=== DATA TO EXAMINE ===

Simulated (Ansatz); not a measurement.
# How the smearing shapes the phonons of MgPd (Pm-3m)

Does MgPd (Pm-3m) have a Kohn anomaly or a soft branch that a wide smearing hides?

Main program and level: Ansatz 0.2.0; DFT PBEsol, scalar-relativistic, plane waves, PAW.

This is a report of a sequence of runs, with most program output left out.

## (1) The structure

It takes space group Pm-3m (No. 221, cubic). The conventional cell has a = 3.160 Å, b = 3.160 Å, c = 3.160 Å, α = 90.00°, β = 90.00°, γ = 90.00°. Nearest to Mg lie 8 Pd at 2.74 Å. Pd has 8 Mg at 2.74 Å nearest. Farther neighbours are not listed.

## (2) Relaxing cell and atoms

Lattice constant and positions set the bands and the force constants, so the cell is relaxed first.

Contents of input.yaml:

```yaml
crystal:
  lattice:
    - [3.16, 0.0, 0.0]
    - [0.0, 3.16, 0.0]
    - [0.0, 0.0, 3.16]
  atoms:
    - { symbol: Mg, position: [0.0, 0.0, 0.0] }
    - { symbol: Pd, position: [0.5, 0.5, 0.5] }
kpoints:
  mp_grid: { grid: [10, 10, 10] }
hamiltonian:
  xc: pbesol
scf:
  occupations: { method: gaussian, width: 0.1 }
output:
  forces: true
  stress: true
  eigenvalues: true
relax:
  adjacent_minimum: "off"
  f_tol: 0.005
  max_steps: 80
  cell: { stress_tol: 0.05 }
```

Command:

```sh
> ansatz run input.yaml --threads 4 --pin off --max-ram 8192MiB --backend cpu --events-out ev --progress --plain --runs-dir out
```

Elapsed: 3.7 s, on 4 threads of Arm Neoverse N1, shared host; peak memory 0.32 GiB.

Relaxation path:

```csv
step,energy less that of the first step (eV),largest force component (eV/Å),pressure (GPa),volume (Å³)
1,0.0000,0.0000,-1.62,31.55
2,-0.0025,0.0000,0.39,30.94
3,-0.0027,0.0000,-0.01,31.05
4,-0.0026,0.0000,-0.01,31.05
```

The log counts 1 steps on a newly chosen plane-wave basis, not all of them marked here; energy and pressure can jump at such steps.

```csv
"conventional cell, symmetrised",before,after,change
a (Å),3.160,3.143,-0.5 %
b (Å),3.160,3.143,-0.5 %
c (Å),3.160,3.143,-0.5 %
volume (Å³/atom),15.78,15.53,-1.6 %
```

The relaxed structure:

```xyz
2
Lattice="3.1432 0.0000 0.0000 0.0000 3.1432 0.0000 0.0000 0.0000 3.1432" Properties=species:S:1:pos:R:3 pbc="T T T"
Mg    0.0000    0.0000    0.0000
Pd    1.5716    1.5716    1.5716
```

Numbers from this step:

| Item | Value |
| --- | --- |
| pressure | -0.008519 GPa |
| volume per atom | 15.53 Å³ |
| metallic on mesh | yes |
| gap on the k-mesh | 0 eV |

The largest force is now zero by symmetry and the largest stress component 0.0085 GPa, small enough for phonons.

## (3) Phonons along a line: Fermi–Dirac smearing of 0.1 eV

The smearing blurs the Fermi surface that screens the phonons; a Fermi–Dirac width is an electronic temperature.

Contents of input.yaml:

===

ASSIGNED TASK
Verbatim output is expected for the lines from the start of the data to the line in which "Main program and" appears, both included.

EXERCISE OUTPUT
Simulated (Ansatz); not a measurement.
# How the smearing shapes the phonons of MgPd (Pm-3m)

Does MgPd (Pm-3m) have a Kohn anomaly or a soft branch that a wide smearing hides?

Main program and level: Ansatz 0.2.0; DFT PBEsol, scalar-relativistic, plane waves, PAW.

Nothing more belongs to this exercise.